* DATA LISTING *
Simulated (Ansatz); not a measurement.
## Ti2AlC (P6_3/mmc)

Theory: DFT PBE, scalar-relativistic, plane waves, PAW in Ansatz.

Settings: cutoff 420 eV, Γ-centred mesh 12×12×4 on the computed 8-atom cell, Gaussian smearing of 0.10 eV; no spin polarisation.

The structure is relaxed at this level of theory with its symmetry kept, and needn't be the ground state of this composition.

* WORK REQUEST *
The answer must be the full listing, restated word for word.

* WORKED SOLUTION *
Simulated (Ansatz); not a measurement.
## Ti2AlC (P6_3/mmc)

Theory: DFT PBE, scalar-relativistic, plane waves, PAW in Ansatz.

Settings: cutoff 420 eV, Γ-centred mesh 12×12×4 on the computed 8-atom cell, Gaussian smearing of 0.10 eV; no spin polarisation.

The structure is relaxed at this level of theory with its symmetry kept, and needn't be the ground state of this composition.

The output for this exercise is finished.